....
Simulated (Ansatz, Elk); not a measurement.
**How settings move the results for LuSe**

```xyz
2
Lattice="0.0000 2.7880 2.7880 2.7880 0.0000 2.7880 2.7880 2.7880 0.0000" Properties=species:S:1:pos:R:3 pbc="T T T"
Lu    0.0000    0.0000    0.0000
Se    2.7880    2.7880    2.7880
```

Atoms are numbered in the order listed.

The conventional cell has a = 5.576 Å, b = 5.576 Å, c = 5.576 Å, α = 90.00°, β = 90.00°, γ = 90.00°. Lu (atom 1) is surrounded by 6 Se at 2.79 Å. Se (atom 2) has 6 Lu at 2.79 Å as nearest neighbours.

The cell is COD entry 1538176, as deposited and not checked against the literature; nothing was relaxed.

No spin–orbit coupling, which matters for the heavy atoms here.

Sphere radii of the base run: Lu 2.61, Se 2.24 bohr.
....

■ **WORK ITEM**
With the line containing "No spin–orbit coupling, which" as the last one, please set down exactly the lines of the records above from their very first line, and nothing more.

■ **ANSWER SPACE**
Simulated (Ansatz, Elk); not a measurement.
**How settings move the results for LuSe**

```xyz
2
Lattice="0.0000 2.7880 2.7880 2.7880 0.0000 2.7880 2.7880 2.7880 0.0000" Properties=species:S:1:pos:R:3 pbc="T T T"
Lu    0.0000    0.0000    0.0000
Se    2.7880    2.7880    2.7880
```

Atoms are numbered in the order listed.

The conventional cell has a = 5.576 Å, b = 5.576 Å, c = 5.576 Å, α = 90.00°, β = 90.00°, γ = 90.00°. Lu (atom 1) is surrounded by 6 Se at 2.79 Å. Se (atom 2) has 6 Lu at 2.79 Å as nearest neighbours.

The cell is COD entry 1538176, as deposited and not checked against the literature; nothing was relaxed.

No spin–orbit coupling, which matters for the heavy atoms here.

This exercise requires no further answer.